[WORK ORDER]
Each record should appear again in the response exactly as it does in the original.

[SOURCE DATA]
........

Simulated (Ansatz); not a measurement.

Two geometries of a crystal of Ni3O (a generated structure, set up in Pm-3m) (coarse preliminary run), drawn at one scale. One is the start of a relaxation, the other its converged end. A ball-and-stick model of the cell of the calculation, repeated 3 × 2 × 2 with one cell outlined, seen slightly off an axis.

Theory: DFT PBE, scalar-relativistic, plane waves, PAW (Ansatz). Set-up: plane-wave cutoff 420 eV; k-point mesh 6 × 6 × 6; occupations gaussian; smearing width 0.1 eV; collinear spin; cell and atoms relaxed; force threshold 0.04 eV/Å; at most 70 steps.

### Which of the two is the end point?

........

[SOLUTION]
Simulated (Ansatz); not a measurement.

Two geometries of a crystal of Ni3O (a generated structure, set up in Pm-3m) (coarse preliminary run), drawn at one scale. One is the start of a relaxation, the other its converged end. A ball-and-stick model of the cell of the calculation, repeated 3 × 2 × 2 with one cell outlined, seen slightly off an axis.

Theory: DFT PBE, scalar-relativistic, plane waves, PAW (Ansatz). Set-up: plane-wave cutoff 420 eV; k-point mesh 6 × 6 × 6; occupations gaussian; smearing width 0.1 eV; collinear spin; cell and atoms relaxed; force threshold 0.04 eV/Å; at most 70 steps.

### Which of the two is the end point?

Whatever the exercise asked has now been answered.